TASK ITEM: Please take the lines from the one holding "All numbers below" through the one holding "What happens along the run?" in the data below and copy them exactly.

DATA RECORDS:
>>>
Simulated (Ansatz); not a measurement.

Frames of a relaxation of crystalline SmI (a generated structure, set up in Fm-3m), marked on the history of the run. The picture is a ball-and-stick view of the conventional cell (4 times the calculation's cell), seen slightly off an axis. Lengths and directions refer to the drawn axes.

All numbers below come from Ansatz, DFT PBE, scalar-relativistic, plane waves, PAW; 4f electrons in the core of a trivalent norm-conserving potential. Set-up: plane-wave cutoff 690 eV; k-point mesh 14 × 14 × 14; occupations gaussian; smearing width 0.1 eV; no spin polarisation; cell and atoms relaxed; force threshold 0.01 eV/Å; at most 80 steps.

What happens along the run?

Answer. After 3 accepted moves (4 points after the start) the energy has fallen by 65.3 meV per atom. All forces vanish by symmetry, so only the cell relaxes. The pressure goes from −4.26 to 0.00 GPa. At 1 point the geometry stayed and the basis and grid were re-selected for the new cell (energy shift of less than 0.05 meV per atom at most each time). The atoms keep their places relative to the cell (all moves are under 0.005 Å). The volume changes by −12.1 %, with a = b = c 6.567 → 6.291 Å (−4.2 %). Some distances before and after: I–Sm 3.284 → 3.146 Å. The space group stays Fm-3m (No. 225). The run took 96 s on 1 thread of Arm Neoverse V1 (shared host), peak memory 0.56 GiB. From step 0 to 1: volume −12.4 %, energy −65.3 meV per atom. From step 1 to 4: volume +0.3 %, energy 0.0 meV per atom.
<<<

ANSWER AREA:
All numbers below come from Ansatz, DFT PBE, scalar-relativistic, plane waves, PAW; 4f electrons in the core of a trivalent norm-conserving potential. Set-up: plane-wave cutoff 690 eV; k-point mesh 14 × 14 × 14; occupations gaussian; smearing width 0.1 eV; no spin polarisation; cell and atoms relaxed; force threshold 0.01 eV/Å; at most 80 steps.

What happens along the run?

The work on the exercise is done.